▶ **Input data**
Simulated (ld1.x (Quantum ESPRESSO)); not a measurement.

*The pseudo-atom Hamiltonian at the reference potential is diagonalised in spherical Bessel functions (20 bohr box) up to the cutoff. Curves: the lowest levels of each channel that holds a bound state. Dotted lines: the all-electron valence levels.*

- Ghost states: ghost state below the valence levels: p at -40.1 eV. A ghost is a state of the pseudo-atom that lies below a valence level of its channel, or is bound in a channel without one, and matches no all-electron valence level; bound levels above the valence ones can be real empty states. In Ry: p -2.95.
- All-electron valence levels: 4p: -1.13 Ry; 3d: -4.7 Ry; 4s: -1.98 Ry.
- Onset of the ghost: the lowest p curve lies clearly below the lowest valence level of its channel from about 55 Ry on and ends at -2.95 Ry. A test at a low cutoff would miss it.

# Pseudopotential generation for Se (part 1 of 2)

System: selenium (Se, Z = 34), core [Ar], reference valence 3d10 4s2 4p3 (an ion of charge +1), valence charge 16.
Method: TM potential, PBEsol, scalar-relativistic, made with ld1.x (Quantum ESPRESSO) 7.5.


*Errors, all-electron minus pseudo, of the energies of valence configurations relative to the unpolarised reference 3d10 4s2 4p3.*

▶ **Brief**
All of the lines above should be returned exactly as written.

▶ **Written response**
Simulated (ld1.x (Quantum ESPRESSO)); not a measurement.

*The pseudo-atom Hamiltonian at the reference potential is diagonalised in spherical Bessel functions (20 bohr box) up to the cutoff. Curves: the lowest levels of each channel that holds a bound state. Dotted lines: the all-electron valence levels.*

- Ghost states: ghost state below the valence levels: p at -40.1 eV. A ghost is a state of the pseudo-atom that lies below a valence level of its channel, or is bound in a channel without one, and matches no all-electron valence level; bound levels above the valence ones can be real empty states. In Ry: p -2.95.
- All-electron valence levels: 4p: -1.13 Ry; 3d: -4.7 Ry; 4s: -1.98 Ry.
- Onset of the ghost: the lowest p curve lies clearly below the lowest valence level of its channel from about 55 Ry on and ends at -2.95 Ry. A test at a low cutoff would miss it.

# Pseudopotential generation for Se (part 1 of 2)

System: selenium (Se, Z = 34), core [Ar], reference valence 3d10 4s2 4p3 (an ion of charge +1), valence charge 16.
Method: TM potential, PBEsol, scalar-relativistic, made with ld1.x (Quantum ESPRESSO) 7.5.


*Errors, all-electron minus pseudo, of the energies of valence configurations relative to the unpolarised reference 3d10 4s2 4p3.*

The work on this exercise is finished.